◇ ◇ ◇ ◇

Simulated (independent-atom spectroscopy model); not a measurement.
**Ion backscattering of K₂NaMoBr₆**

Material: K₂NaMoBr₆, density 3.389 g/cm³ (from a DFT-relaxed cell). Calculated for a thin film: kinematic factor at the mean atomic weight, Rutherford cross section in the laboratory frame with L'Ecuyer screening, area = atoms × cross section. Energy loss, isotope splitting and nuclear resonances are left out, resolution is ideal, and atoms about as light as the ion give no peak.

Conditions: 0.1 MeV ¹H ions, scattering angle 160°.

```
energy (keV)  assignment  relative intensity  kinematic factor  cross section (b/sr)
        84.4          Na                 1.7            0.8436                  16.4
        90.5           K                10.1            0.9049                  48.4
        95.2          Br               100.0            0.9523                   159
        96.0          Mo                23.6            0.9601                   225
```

◇ ◇ ◇ ◇

WORK REQUEST:
Copy the listing in full, and keep every word exactly as it is.

ANSWER SECTION:
Simulated (independent-atom spectroscopy model); not a measurement.
**Ion backscattering of K₂NaMoBr₆**

Material: K₂NaMoBr₆, density 3.389 g/cm³ (from a DFT-relaxed cell). Calculated for a thin film: kinematic factor at the mean atomic weight, Rutherford cross section in the laboratory frame with L'Ecuyer screening, area = atoms × cross section. Energy loss, isotope splitting and nuclear resonances are left out, resolution is ideal, and atoms about as light as the ion give no peak.

Conditions: 0.1 MeV ¹H ions, scattering angle 160°.

```
energy (keV)  assignment  relative intensity  kinematic factor  cross section (b/sr)
        84.4          Na                 1.7            0.8436                  16.4
        90.5           K                10.1            0.9049                  48.4
        95.2          Br               100.0            0.9523                   159
        96.0          Mo                23.6            0.9601                   225
```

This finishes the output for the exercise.